**Work instruction**
Retype the material exactly, ending with the line containing "The numbers are".

**Information shown**
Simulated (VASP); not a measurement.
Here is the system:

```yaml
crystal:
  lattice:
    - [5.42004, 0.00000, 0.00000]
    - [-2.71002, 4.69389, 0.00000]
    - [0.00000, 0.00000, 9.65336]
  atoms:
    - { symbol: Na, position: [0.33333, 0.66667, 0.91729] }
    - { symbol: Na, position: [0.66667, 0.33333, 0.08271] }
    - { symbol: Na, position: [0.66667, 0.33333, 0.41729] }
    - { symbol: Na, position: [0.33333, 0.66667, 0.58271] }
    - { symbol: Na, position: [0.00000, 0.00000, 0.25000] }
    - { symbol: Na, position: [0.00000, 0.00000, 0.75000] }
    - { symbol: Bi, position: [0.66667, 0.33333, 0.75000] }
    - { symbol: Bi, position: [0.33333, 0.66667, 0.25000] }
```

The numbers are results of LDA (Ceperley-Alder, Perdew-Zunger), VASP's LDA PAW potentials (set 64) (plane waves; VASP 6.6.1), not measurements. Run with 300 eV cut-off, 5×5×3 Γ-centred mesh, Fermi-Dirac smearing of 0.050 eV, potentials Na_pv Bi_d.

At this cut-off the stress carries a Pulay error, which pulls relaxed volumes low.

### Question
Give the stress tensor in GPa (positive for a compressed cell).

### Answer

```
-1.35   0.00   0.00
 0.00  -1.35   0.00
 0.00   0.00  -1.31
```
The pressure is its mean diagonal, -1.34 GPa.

**Exercise answer**
Simulated (VASP); not a measurement.
Here is the system:

```yaml
crystal:
  lattice:
    - [5.42004, 0.00000, 0.00000]
    - [-2.71002, 4.69389, 0.00000]
    - [0.00000, 0.00000, 9.65336]
  atoms:
    - { symbol: Na, position: [0.33333, 0.66667, 0.91729] }
    - { symbol: Na, position: [0.66667, 0.33333, 0.08271] }
    - { symbol: Na, position: [0.66667, 0.33333, 0.41729] }
    - { symbol: Na, position: [0.33333, 0.66667, 0.58271] }
    - { symbol: Na, position: [0.00000, 0.00000, 0.25000] }
    - { symbol: Na, position: [0.00000, 0.00000, 0.75000] }
    - { symbol: Bi, position: [0.66667, 0.33333, 0.75000] }
    - { symbol: Bi, position: [0.33333, 0.66667, 0.25000] }
```

The numbers are results of LDA (Ceperley-Alder, Perdew-Zunger), VASP's LDA PAW potentials (set 64) (plane waves; VASP 6.6.1), not measurements. Run with 300 eV cut-off, 5×5×3 Γ-centred mesh, Fermi-Dirac smearing of 0.050 eV, potentials Na_pv Bi_d.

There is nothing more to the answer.